*Brief*: In the listing below, start your output at the line with "1.79 | -3.26 |" and end it after the line with "1.82 | -3.09 |", copying every line exactly.

*Stored data*:
>>

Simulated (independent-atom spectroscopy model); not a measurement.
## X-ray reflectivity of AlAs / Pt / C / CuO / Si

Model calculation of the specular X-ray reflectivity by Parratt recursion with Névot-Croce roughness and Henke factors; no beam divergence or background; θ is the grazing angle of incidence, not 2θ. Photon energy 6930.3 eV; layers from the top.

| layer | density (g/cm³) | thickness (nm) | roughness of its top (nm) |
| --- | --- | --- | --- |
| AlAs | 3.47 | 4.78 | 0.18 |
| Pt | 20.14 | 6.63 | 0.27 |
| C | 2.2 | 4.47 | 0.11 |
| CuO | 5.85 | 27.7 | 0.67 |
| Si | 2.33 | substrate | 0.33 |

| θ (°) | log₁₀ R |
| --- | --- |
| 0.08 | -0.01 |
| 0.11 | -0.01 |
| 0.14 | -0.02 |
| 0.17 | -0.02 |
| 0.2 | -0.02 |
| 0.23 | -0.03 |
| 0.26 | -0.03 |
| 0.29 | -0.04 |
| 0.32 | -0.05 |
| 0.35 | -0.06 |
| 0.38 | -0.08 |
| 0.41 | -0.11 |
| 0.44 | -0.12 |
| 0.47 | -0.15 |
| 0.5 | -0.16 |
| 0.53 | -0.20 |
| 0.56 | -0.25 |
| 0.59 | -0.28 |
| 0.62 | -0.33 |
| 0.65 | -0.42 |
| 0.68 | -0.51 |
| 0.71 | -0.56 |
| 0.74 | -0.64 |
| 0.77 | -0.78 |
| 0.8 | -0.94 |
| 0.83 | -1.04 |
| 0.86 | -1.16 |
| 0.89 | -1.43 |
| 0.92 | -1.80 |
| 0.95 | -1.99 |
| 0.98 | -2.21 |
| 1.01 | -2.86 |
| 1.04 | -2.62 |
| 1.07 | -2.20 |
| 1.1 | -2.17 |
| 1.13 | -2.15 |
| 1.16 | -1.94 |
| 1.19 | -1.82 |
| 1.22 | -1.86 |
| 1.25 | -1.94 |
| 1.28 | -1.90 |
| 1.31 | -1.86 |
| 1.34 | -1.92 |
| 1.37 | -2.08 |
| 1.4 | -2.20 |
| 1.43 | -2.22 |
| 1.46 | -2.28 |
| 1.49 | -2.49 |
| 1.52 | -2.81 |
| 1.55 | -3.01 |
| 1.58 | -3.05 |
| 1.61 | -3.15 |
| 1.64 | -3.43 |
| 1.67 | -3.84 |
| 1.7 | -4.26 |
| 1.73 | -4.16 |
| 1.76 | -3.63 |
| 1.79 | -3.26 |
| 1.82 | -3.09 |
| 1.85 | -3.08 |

<<

*Worked solution*:
| 1.79 | -3.26 |
| 1.82 | -3.09 |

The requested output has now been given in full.